◆ Activity ◆
Reproduce the opening lines of the records exactly, please, stopping after the line that contains "All proper rotation".

◆ Given data ◆
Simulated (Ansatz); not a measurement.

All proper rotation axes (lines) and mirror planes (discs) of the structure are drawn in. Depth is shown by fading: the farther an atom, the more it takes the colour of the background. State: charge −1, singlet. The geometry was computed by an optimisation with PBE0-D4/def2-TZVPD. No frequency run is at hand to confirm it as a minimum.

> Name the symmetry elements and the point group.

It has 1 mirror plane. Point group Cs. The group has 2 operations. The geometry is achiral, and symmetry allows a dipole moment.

◆ Result ◆
Simulated (Ansatz); not a measurement.

All proper rotation axes (lines) and mirror planes (discs) of the structure are drawn in. Depth is shown by fading: the farther an atom, the more it takes the colour of the background. State: charge −1, singlet. The geometry was computed by an optimisation with PBE0-D4/def2-TZVPD. No frequency run is at hand to confirm it as a minimum.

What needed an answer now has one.